- [INFORMATION GIVEN]
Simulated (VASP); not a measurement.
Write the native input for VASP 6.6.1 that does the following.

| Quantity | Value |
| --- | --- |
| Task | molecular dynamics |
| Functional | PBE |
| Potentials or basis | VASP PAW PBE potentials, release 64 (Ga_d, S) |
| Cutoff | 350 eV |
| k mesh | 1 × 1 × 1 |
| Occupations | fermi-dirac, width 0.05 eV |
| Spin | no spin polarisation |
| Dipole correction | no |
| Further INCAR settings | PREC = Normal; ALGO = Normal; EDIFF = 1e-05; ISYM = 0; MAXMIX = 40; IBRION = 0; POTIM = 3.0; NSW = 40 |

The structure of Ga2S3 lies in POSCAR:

- [ACTION ITEM] The reply should hold only the lines from the first line of the listing above through the line with "correction | no |", each copied exactly.

- [EXERCISE ANSWER]
Simulated (VASP); not a measurement.
Write the native input for VASP 6.6.1 that does the following.

| Quantity | Value |
| --- | --- |
| Task | molecular dynamics |
| Functional | PBE |
| Potentials or basis | VASP PAW PBE potentials, release 64 (Ga_d, S) |
| Cutoff | 350 eV |
| k mesh | 1 × 1 × 1 |
| Occupations | fermi-dirac, width 0.05 eV |
| Spin | no spin polarisation |
| Dipole correction | no |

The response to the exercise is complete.